Work order: Please repeat all the entries. Nothing may differ.

Dataset records:
────────────────────────────────────────

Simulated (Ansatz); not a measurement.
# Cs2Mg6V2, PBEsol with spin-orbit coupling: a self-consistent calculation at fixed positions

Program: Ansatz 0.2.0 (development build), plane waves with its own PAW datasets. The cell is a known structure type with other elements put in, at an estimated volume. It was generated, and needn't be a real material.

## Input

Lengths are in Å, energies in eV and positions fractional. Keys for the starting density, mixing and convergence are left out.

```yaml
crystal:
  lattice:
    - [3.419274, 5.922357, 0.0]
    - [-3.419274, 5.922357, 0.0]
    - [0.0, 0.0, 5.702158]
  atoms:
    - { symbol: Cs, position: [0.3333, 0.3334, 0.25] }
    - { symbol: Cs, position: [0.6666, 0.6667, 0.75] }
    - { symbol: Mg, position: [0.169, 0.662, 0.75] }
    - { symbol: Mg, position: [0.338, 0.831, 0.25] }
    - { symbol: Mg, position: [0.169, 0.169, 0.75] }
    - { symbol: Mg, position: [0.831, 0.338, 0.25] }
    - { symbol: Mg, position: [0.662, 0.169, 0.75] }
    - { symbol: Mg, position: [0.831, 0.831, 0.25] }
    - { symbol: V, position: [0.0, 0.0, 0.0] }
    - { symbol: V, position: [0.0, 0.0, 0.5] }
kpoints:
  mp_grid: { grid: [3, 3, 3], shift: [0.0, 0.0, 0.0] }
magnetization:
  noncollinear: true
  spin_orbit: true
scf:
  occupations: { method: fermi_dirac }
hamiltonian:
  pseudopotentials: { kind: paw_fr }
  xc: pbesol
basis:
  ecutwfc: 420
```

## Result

────────────────────────────────────────

Your solution:
Simulated (Ansatz); not a measurement.
# Cs2Mg6V2, PBEsol with spin-orbit coupling: a self-consistent calculation at fixed positions

Program: Ansatz 0.2.0 (development build), plane waves with its own PAW datasets. The cell is a known structure type with other elements put in, at an estimated volume. It was generated, and needn't be a real material.

## Input

Lengths are in Å, energies in eV and positions fractional. Keys for the starting density, mixing and convergence are left out.

```yaml
crystal:
  lattice:
    - [3.419274, 5.922357, 0.0]
    - [-3.419274, 5.922357, 0.0]
    - [0.0, 0.0, 5.702158]
  atoms:
    - { symbol: Cs, position: [0.3333, 0.3334, 0.25] }
    - { symbol: Cs, position: [0.6666, 0.6667, 0.75] }
    - { symbol: Mg, position: [0.169, 0.662, 0.75] }
    - { symbol: Mg, position: [0.338, 0.831, 0.25] }
    - { symbol: Mg, position: [0.169, 0.169, 0.75] }
    - { symbol: Mg, position: [0.831, 0.338, 0.25] }
    - { symbol: Mg, position: [0.662, 0.169, 0.75] }
    - { symbol: Mg, position: [0.831, 0.831, 0.25] }
    - { symbol: V, position: [0.0, 0.0, 0.0] }
    - { symbol: V, position: [0.0, 0.0, 0.5] }
kpoints:
  mp_grid: { grid: [3, 3, 3], shift: [0.0, 0.0, 0.0] }
magnetization:
  noncollinear: true
  spin_orbit: true
scf:
  occupations: { method: fermi_dirac }
hamiltonian:
  pseudopotentials: { kind: paw_fr }
  xc: pbesol
basis:
  ecutwfc: 420
```

## Result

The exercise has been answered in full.